Repeat exactly what appears from the opening line of the listing to the line with "What did the", inclusive.

═══ Dataset content ═══
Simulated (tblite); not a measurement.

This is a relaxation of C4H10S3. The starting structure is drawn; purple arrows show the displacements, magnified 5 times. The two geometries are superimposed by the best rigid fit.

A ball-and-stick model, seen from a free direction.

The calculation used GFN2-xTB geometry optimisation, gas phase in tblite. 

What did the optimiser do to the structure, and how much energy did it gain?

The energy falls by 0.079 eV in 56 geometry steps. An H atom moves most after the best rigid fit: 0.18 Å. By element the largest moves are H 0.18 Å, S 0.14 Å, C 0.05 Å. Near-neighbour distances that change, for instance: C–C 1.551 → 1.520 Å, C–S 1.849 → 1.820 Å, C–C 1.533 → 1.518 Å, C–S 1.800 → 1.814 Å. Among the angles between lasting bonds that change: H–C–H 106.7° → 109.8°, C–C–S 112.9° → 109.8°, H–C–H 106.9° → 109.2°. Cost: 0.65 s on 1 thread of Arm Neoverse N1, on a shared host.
═══

**Worked solution**:
Simulated (tblite); not a measurement.

This is a relaxation of C4H10S3. The starting structure is drawn; purple arrows show the displacements, magnified 5 times. The two geometries are superimposed by the best rigid fit.

A ball-and-stick model, seen from a free direction.

The calculation used GFN2-xTB geometry optimisation, gas phase in tblite. 

What did the optimiser do to the structure, and how much energy did it gain?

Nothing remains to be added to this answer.